Work order:
Every line of the material below should be repeated exactly.

Extracted information:
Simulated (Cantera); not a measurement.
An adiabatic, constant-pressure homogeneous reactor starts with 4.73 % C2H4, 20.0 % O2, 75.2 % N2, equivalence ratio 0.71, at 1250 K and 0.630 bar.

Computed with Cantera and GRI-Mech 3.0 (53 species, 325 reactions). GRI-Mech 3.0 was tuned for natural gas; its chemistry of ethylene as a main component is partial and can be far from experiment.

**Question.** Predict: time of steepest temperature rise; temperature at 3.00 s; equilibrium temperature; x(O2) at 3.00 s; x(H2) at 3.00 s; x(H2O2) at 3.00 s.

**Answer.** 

Worked solution:
Simulated (Cantera); not a measurement.
An adiabatic, constant-pressure homogeneous reactor starts with 4.73 % C2H4, 20.0 % O2, 75.2 % N2, equivalence ratio 0.71, at 1250 K and 0.630 bar.

Computed with Cantera and GRI-Mech 3.0 (53 species, 325 reactions). GRI-Mech 3.0 was tuned for natural gas; its chemistry of ethylene as a main component is partial and can be far from experiment.

**Question.** Predict: time of steepest temperature rise; temperature at 3.00 s; equilibrium temperature; x(O2) at 3.00 s; x(H2) at 3.00 s; x(H2O2) at 3.00 s.

**Answer.** 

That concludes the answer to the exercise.